● **Source material**
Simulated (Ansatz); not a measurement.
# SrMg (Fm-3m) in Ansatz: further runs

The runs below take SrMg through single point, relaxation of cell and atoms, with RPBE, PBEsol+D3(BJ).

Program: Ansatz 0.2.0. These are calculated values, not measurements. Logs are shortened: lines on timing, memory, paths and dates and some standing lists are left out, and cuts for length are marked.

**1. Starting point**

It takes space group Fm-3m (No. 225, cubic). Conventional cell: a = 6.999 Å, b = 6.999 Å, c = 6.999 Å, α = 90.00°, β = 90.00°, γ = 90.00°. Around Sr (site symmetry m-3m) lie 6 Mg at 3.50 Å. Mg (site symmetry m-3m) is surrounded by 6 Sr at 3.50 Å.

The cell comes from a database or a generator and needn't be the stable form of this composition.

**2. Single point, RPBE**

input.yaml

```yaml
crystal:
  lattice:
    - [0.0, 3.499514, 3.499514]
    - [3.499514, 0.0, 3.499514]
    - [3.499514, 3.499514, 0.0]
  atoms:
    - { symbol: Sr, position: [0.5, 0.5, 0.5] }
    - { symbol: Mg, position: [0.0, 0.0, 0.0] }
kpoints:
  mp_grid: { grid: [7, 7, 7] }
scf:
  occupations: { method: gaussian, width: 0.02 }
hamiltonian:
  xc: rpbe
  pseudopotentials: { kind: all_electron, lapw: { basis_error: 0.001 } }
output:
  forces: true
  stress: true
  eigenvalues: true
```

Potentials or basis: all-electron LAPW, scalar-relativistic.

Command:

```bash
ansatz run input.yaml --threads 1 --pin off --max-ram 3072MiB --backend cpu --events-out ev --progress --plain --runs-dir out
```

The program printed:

● **Exercise**
All entries must be given again exactly.

● **Response**
Simulated (Ansatz); not a measurement.
# SrMg (Fm-3m) in Ansatz: further runs

The runs below take SrMg through single point, relaxation of cell and atoms, with RPBE, PBEsol+D3(BJ).

Program: Ansatz 0.2.0. These are calculated values, not measurements. Logs are shortened: lines on timing, memory, paths and dates and some standing lists are left out, and cuts for length are marked.

**1. Starting point**

It takes space group Fm-3m (No. 225, cubic). Conventional cell: a = 6.999 Å, b = 6.999 Å, c = 6.999 Å, α = 90.00°, β = 90.00°, γ = 90.00°. Around Sr (site symmetry m-3m) lie 6 Mg at 3.50 Å. Mg (site symmetry m-3m) is surrounded by 6 Sr at 3.50 Å.

The cell comes from a database or a generator and needn't be the stable form of this composition.

**2. Single point, RPBE**

input.yaml

```yaml
crystal:
  lattice:
    - [0.0, 3.499514, 3.499514]
    - [3.499514, 0.0, 3.499514]
    - [3.499514, 3.499514, 0.0]
  atoms:
    - { symbol: Sr, position: [0.5, 0.5, 0.5] }
    - { symbol: Mg, position: [0.0, 0.0, 0.0] }
kpoints:
  mp_grid: { grid: [7, 7, 7] }
scf:
  occupations: { method: gaussian, width: 0.02 }
hamiltonian:
  xc: rpbe
  pseudopotentials: { kind: all_electron, lapw: { basis_error: 0.001 } }
output:
  forces: true
  stress: true
  eigenvalues: true
```

Potentials or basis: all-electron LAPW, scalar-relativistic.

Command:

```bash
ansatz run input.yaml --threads 1 --pin off --max-ram 3072MiB --backend cpu --events-out ev --progress --plain --runs-dir out
```

The program printed:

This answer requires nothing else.